# Action item:
Lines below starting with the line with "The study climbs" and going on through the line with "So far. Step" must be output exactly; the rest of the records must be left out.

# Data provided:
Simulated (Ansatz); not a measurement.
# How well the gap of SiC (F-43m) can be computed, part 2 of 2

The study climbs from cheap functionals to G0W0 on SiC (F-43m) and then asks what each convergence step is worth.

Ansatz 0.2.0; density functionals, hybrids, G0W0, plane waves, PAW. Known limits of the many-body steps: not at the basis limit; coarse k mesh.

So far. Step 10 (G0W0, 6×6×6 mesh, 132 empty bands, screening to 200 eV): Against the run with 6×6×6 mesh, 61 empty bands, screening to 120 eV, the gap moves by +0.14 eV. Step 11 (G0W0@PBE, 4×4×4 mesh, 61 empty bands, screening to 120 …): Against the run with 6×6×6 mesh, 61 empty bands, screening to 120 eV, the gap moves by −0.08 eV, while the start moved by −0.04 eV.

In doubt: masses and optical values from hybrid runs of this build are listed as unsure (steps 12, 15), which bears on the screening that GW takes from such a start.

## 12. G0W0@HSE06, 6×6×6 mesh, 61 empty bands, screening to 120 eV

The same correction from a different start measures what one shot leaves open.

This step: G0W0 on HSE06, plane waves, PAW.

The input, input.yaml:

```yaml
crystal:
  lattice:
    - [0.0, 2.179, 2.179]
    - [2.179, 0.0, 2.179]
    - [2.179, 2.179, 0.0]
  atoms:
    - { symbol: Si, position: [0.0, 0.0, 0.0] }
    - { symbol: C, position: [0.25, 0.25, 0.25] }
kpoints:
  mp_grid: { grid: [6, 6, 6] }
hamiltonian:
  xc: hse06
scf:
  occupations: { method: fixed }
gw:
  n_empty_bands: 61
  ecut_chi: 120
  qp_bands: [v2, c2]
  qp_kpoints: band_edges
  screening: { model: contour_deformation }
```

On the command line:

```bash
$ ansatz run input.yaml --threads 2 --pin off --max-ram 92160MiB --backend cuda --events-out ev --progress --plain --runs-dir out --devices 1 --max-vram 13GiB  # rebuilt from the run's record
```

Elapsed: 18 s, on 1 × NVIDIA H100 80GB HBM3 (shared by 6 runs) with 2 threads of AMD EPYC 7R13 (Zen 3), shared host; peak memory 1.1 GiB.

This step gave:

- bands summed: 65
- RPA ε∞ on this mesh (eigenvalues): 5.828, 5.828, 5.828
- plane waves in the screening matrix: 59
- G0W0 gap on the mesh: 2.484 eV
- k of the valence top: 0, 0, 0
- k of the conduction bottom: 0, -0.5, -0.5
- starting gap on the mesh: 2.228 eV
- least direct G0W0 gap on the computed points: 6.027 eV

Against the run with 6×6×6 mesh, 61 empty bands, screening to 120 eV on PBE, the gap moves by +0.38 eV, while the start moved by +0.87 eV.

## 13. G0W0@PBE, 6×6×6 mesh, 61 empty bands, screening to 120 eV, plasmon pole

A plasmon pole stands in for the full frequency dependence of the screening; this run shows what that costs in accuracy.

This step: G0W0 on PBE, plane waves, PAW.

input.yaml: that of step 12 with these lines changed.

# Answer area:
The study climbs from cheap functionals to G0W0 on SiC (F-43m) and then asks what each convergence step is worth.

Ansatz 0.2.0; density functionals, hybrids, G0W0, plane waves, PAW. Known limits of the many-body steps: not at the basis limit; coarse k mesh.

So far. Step 10 (G0W0, 6×6×6 mesh, 132 empty bands, screening to 200 eV): Against the run with 6×6×6 mesh, 61 empty bands, screening to 120 eV, the gap moves by +0.14 eV. Step 11 (G0W0@PBE, 4×4×4 mesh, 61 empty bands, screening to 120 …): Against the run with 6×6×6 mesh, 61 empty bands, screening to 120 eV, the gap moves by −0.08 eV, while the start moved by −0.04 eV.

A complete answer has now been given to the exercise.